Segment Start: Data extract

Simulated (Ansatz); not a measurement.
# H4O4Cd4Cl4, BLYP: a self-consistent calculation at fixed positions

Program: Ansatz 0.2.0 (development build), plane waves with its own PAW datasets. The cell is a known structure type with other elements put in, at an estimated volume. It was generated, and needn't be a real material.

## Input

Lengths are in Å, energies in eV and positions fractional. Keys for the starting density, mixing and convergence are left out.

Segment End: Data extract

Each line from the top of the data, up to and including the line that contains "# H4O4Cd4Cl4, BLYP: a", should be set down exactly.

** Reply **
Simulated (Ansatz); not a measurement.
# H4O4Cd4Cl4, BLYP: a self-consistent calculation at fixed positions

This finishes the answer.